Brief » Your output should be the lines of the data that follow, reproduced exactly from the first through the line bearing "The log of the".

Material provided »

- - - -

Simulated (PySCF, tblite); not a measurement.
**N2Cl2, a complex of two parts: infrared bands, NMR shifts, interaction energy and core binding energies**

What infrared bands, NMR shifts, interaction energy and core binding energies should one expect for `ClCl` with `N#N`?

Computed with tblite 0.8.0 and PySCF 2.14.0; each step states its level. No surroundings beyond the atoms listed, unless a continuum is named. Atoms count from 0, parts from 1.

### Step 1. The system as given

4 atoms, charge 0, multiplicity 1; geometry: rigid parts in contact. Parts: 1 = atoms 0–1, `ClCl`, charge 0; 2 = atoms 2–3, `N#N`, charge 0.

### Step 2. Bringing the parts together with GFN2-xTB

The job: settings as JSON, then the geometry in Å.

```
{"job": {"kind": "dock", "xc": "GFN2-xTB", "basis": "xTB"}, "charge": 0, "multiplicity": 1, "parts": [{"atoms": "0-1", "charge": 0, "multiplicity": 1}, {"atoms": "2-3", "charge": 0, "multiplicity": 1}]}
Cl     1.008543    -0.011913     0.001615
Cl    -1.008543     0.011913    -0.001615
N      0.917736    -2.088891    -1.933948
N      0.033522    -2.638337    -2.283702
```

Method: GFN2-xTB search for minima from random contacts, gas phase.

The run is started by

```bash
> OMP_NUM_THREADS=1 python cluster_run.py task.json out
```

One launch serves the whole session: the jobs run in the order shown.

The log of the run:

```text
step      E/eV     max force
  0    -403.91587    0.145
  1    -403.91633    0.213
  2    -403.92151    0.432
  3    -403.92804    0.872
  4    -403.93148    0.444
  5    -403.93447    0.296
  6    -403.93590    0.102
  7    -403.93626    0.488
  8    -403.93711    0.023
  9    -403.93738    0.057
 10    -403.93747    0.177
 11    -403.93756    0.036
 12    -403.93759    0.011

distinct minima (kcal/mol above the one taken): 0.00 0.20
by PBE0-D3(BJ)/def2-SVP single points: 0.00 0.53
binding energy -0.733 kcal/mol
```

- - - -

Task result »
Simulated (PySCF, tblite); not a measurement.
**N2Cl2, a complex of two parts: infrared bands, NMR shifts, interaction energy and core binding energies**

What infrared bands, NMR shifts, interaction energy and core binding energies should one expect for `ClCl` with `N#N`?

Computed with tblite 0.8.0 and PySCF 2.14.0; each step states its level. No surroundings beyond the atoms listed, unless a continuum is named. Atoms count from 0, parts from 1.

### Step 1. The system as given

4 atoms, charge 0, multiplicity 1; geometry: rigid parts in contact. Parts: 1 = atoms 0–1, `ClCl`, charge 0; 2 = atoms 2–3, `N#N`, charge 0.

### Step 2. Bringing the parts together with GFN2-xTB

The job: settings as JSON, then the geometry in Å.

```
{"job": {"kind": "dock", "xc": "GFN2-xTB", "basis": "xTB"}, "charge": 0, "multiplicity": 1, "parts": [{"atoms": "0-1", "charge": 0, "multiplicity": 1}, {"atoms": "2-3", "charge": 0, "multiplicity": 1}]}
Cl     1.008543    -0.011913     0.001615
Cl    -1.008543     0.011913    -0.001615
N      0.917736    -2.088891    -1.933948
N      0.033522    -2.638337    -2.283702
```

Method: GFN2-xTB search for minima from random contacts, gas phase.

The run is started by

```bash
> OMP_NUM_THREADS=1 python cluster_run.py task.json out
```

One launch serves the whole session: the jobs run in the order shown.

The log of the run:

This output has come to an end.